**BRIEF:** Quote the whole listing word for word, please.

·····

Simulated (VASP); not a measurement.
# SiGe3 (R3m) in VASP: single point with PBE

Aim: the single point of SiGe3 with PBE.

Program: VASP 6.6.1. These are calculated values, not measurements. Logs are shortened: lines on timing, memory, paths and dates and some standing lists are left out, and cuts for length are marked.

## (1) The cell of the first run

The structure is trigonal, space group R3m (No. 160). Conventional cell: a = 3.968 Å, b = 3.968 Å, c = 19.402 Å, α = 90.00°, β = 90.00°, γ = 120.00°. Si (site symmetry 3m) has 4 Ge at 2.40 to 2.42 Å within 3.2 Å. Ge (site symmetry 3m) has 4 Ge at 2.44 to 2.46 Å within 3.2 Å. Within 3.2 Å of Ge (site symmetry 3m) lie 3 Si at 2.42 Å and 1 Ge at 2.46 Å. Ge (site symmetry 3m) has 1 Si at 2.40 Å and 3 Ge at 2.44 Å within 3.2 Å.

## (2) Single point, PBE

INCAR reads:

·····

**WRITTEN RESPONSE:**
Simulated (VASP); not a measurement.
# SiGe3 (R3m) in VASP: single point with PBE

Aim: the single point of SiGe3 with PBE.

Program: VASP 6.6.1. These are calculated values, not measurements. Logs are shortened: lines on timing, memory, paths and dates and some standing lists are left out, and cuts for length are marked.

## (1) The cell of the first run

The structure is trigonal, space group R3m (No. 160). Conventional cell: a = 3.968 Å, b = 3.968 Å, c = 19.402 Å, α = 90.00°, β = 90.00°, γ = 120.00°. Si (site symmetry 3m) has 4 Ge at 2.40 to 2.42 Å within 3.2 Å. Ge (site symmetry 3m) has 4 Ge at 2.44 to 2.46 Å within 3.2 Å. Within 3.2 Å of Ge (site symmetry 3m) lie 3 Si at 2.42 Å and 1 Ge at 2.46 Å. Ge (site symmetry 3m) has 1 Si at 2.40 Å and 3 Ge at 2.44 Å within 3.2 Å.

## (2) Single point, PBE

INCAR reads:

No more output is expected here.